■ **Data under study**
+++

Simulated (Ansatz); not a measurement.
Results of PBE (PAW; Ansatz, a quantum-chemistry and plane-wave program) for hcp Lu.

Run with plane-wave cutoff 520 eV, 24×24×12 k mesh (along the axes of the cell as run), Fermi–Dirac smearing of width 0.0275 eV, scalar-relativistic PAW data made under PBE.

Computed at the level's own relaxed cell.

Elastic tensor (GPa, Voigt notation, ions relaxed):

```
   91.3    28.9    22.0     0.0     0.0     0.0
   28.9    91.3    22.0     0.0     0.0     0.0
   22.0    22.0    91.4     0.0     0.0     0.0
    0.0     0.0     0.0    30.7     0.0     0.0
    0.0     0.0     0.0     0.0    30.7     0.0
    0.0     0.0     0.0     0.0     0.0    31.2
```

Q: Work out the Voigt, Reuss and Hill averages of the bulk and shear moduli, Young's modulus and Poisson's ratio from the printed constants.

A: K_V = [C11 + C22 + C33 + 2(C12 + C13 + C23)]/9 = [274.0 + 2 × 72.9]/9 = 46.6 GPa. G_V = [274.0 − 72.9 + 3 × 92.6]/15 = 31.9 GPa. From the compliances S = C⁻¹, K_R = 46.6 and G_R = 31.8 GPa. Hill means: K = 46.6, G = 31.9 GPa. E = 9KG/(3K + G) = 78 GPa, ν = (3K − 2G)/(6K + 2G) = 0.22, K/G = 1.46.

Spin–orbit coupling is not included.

+++

Beginning with the first line above, could you copy every line exactly, up to and including the one with "A: K_V = [C11"?

■ **Expected answer**
Simulated (Ansatz); not a measurement.
Results of PBE (PAW; Ansatz, a quantum-chemistry and plane-wave program) for hcp Lu.

Run with plane-wave cutoff 520 eV, 24×24×12 k mesh (along the axes of the cell as run), Fermi–Dirac smearing of width 0.0275 eV, scalar-relativistic PAW data made under PBE.

Computed at the level's own relaxed cell.

Elastic tensor (GPa, Voigt notation, ions relaxed):

```
   91.3    28.9    22.0     0.0     0.0     0.0
   28.9    91.3    22.0     0.0     0.0     0.0
   22.0    22.0    91.4     0.0     0.0     0.0
    0.0     0.0     0.0    30.7     0.0     0.0
    0.0     0.0     0.0     0.0    30.7     0.0
    0.0     0.0     0.0     0.0     0.0    31.2
```

Q: Work out the Voigt, Reuss and Hill averages of the bulk and shear moduli, Young's modulus and Poisson's ratio from the printed constants.

A: K_V = [C11 + C22 + C33 + 2(C12 + C13 + C23)]/9 = [274.0 + 2 × 72.9]/9 = 46.6 GPa. G_V = [274.0 − 72.9 + 3 × 92.6]/15 = 31.9 GPa. From the compliances S = C⁻¹, K_R = 46.6 and G_R = 31.8 GPa. Hill means: K = 46.6, G = 31.9 GPa. E = 9KG/(3K + G) = 78 GPa, ν = (3K − 2G)/(6K + 2G) = 0.22, K/G = 1.46.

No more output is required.